[[ Entries shown open ]]

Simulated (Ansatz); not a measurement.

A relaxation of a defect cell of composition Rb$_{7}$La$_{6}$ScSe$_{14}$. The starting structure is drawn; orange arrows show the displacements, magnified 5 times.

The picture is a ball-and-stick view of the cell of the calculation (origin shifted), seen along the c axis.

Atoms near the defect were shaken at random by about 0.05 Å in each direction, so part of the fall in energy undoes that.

[[ Entries shown closed ]]

--- Work order ---
Please set down the material above once more, word for word.

--- Task output ---
Simulated (Ansatz); not a measurement.

A relaxation of a defect cell of composition Rb$_{7}$La$_{6}$ScSe$_{14}$. The starting structure is drawn; orange arrows show the displacements, magnified 5 times.

The picture is a ball-and-stick view of the cell of the calculation (origin shifted), seen along the c axis.

Atoms near the defect were shaken at random by about 0.05 Å in each direction, so part of the fall in energy undoes that.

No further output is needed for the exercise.